------------------------------

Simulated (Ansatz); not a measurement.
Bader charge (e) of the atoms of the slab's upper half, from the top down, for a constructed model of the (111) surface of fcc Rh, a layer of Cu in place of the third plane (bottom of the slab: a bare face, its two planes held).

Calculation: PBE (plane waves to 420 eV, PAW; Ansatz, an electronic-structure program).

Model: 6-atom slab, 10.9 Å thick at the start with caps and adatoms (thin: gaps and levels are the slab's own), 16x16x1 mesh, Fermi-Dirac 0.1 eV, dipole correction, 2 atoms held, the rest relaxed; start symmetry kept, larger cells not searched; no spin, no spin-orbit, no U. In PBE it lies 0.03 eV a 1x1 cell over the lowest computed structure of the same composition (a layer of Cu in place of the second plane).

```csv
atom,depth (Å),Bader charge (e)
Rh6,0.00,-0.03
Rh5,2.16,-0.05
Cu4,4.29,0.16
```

------------------------------

*Work request:*
Find the line with "Bader charge (e) of" in the entries above. Retype it and each line after it, exactly, through the line with "Calculation: PBE (plane", and stop there.

*Response:*
Bader charge (e) of the atoms of the slab's upper half, from the top down, for a constructed model of the (111) surface of fcc Rh, a layer of Cu in place of the third plane (bottom of the slab: a bare face, its two planes held).

Calculation: PBE (plane waves to 420 eV, PAW; Ansatz, an electronic-structure program).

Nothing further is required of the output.